*** DATASET Section Begins ***

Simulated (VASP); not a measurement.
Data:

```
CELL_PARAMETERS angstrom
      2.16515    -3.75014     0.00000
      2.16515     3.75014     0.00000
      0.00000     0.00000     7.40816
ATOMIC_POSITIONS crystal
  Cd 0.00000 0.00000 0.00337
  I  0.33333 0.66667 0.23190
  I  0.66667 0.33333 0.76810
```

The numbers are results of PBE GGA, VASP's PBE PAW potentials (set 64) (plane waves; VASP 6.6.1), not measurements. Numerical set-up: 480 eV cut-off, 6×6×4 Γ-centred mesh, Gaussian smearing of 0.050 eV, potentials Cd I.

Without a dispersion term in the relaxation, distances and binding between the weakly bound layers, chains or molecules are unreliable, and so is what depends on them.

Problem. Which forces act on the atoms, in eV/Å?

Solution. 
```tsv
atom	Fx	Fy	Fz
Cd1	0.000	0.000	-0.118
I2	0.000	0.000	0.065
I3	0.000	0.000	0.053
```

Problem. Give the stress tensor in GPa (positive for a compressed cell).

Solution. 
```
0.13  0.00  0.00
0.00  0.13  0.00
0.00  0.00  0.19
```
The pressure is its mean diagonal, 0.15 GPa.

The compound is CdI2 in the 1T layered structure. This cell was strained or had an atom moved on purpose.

*** DATASET Section Ends ***

*WORK TASK*
Your answer must consist only of the lines from the start of the records above through the line with "The pressure is its mean diagonal, 0.15 GPa.", each retyped exactly.

*TASK OUTPUT*
Simulated (VASP); not a measurement.
Data:

```
CELL_PARAMETERS angstrom
      2.16515    -3.75014     0.00000
      2.16515     3.75014     0.00000
      0.00000     0.00000     7.40816
ATOMIC_POSITIONS crystal
  Cd 0.00000 0.00000 0.00337
  I  0.33333 0.66667 0.23190
  I  0.66667 0.33333 0.76810
```

The numbers are results of PBE GGA, VASP's PBE PAW potentials (set 64) (plane waves; VASP 6.6.1), not measurements. Numerical set-up: 480 eV cut-off, 6×6×4 Γ-centred mesh, Gaussian smearing of 0.050 eV, potentials Cd I.

Without a dispersion term in the relaxation, distances and binding between the weakly bound layers, chains or molecules are unreliable, and so is what depends on them.

Problem. Which forces act on the atoms, in eV/Å?

Solution. 
```tsv
atom	Fx	Fy	Fz
Cd1	0.000	0.000	-0.118
I2	0.000	0.000	0.065
I3	0.000	0.000	0.053
```

Problem. Give the stress tensor in GPa (positive for a compressed cell).

Solution. 
```
0.13  0.00  0.00
0.00  0.13  0.00
0.00  0.00  0.19
```
The pressure is its mean diagonal, 0.15 GPa.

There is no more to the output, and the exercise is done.